REQUIREMENT
Set down the material exactly as given, please, from its first line through the line that includes "Free-standing slabs (2".

+++ DATASET EXTRACT +++
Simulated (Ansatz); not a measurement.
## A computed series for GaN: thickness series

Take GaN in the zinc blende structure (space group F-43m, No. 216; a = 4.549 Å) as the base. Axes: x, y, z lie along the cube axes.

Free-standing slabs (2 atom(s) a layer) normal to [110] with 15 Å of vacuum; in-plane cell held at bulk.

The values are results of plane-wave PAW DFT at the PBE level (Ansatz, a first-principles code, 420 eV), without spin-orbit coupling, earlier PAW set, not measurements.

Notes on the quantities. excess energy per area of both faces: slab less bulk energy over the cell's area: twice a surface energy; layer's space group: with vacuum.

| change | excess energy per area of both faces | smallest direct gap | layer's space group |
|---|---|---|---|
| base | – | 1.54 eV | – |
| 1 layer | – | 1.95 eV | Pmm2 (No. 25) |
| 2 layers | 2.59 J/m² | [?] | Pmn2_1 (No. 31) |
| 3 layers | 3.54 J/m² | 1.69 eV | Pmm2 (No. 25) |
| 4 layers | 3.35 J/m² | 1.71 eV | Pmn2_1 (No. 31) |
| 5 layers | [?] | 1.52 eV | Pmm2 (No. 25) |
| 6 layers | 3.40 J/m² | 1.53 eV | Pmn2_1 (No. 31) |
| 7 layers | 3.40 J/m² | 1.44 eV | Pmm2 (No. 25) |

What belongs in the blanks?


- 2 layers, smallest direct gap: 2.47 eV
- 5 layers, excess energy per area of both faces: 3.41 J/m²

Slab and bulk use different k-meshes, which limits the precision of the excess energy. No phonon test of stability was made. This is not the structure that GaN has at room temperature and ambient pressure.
+++

REPLY
Simulated (Ansatz); not a measurement.
## A computed series for GaN: thickness series

Take GaN in the zinc blende structure (space group F-43m, No. 216; a = 4.549 Å) as the base. Axes: x, y, z lie along the cube axes.

Free-standing slabs (2 atom(s) a layer) normal to [110] with 15 Å of vacuum; in-plane cell held at bulk.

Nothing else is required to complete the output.